*** ENTRIES SHOWN

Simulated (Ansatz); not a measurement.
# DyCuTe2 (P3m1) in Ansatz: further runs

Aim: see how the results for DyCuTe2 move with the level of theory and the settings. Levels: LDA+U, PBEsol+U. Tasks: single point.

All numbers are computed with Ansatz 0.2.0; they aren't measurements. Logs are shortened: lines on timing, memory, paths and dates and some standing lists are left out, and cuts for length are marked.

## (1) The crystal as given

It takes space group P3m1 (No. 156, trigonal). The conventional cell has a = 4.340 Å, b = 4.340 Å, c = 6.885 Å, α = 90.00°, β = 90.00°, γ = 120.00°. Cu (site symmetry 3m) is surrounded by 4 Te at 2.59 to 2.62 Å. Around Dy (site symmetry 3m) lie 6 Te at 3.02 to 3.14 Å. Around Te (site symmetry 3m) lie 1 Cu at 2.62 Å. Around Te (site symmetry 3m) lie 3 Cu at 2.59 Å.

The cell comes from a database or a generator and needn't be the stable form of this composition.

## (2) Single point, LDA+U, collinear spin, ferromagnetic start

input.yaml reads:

******

Write the entries above out again, unchanged and complete.

_WRITTEN SOLUTION_
Simulated (Ansatz); not a measurement.
# DyCuTe2 (P3m1) in Ansatz: further runs

Aim: see how the results for DyCuTe2 move with the level of theory and the settings. Levels: LDA+U, PBEsol+U. Tasks: single point.

All numbers are computed with Ansatz 0.2.0; they aren't measurements. Logs are shortened: lines on timing, memory, paths and dates and some standing lists are left out, and cuts for length are marked.

## (1) The crystal as given

It takes space group P3m1 (No. 156, trigonal). The conventional cell has a = 4.340 Å, b = 4.340 Å, c = 6.885 Å, α = 90.00°, β = 90.00°, γ = 120.00°. Cu (site symmetry 3m) is surrounded by 4 Te at 2.59 to 2.62 Å. Around Dy (site symmetry 3m) lie 6 Te at 3.02 to 3.14 Å. Around Te (site symmetry 3m) lie 1 Cu at 2.62 Å. Around Te (site symmetry 3m) lie 3 Cu at 2.59 Å.

The cell comes from a database or a generator and needn't be the stable form of this composition.

## (2) Single point, LDA+U, collinear spin, ferromagnetic start

input.yaml reads:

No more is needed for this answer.